Word for word, set down every line of the entries below from the line with "single point, PBE**" to the line with "Lines of VASP's", including both, and no other line.

--
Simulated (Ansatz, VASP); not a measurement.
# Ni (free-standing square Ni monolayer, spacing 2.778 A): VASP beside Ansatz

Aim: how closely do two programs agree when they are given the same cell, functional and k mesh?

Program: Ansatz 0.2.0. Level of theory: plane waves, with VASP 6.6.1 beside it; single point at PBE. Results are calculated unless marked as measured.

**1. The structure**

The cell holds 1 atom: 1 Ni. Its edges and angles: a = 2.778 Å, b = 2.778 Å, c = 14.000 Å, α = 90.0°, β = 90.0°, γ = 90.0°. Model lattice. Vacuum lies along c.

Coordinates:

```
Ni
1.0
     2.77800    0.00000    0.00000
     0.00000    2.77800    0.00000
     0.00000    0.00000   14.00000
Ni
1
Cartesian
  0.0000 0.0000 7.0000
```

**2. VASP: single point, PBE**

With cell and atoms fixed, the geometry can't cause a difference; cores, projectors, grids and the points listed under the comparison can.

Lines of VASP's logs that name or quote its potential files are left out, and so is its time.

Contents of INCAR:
--

• SOLUTION:
**2. VASP: single point, PBE**

With cell and atoms fixed, the geometry can't cause a difference; cores, projectors, grids and the points listed under the comparison can.

Lines of VASP's logs that name or quote its potential files are left out, and so is its time.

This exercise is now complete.